==================================================
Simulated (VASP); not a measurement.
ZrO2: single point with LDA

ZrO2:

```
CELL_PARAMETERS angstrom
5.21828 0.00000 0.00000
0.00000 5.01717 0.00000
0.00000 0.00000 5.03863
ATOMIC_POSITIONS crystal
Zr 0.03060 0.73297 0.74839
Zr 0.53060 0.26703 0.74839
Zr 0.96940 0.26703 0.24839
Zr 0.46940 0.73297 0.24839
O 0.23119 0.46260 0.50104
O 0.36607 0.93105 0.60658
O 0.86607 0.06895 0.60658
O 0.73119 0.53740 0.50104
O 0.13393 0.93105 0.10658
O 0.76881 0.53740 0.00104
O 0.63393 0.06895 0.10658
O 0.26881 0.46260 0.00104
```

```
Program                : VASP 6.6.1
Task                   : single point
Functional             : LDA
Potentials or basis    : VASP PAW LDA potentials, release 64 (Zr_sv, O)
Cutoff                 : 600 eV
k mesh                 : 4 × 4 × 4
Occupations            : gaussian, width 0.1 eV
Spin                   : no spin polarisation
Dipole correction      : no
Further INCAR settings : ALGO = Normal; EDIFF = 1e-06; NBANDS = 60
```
==================================================

EXERCISE
Reproduce the material above in full, exactly.

TASK SOLUTION
Simulated (VASP); not a measurement.
ZrO2: single point with LDA

ZrO2:

```
CELL_PARAMETERS angstrom
5.21828 0.00000 0.00000
0.00000 5.01717 0.00000
0.00000 0.00000 5.03863
ATOMIC_POSITIONS crystal
Zr 0.03060 0.73297 0.74839
Zr 0.53060 0.26703 0.74839
Zr 0.96940 0.26703 0.24839
Zr 0.46940 0.73297 0.24839
O 0.23119 0.46260 0.50104
O 0.36607 0.93105 0.60658
O 0.86607 0.06895 0.60658
O 0.73119 0.53740 0.50104
O 0.13393 0.93105 0.10658
O 0.76881 0.53740 0.00104
O 0.63393 0.06895 0.10658
O 0.26881 0.46260 0.00104
```

```
Program                : VASP 6.6.1
Task                   : single point
Functional             : LDA
Potentials or basis    : VASP PAW LDA potentials, release 64 (Zr_sv, O)
Cutoff                 : 600 eV
k mesh                 : 4 × 4 × 4
Occupations            : gaussian, width 0.1 eV
Spin                   : no spin polarisation
Dipole correction      : no
Further INCAR settings : ALGO = Normal; EDIFF = 1e-06; NBANDS = 60
```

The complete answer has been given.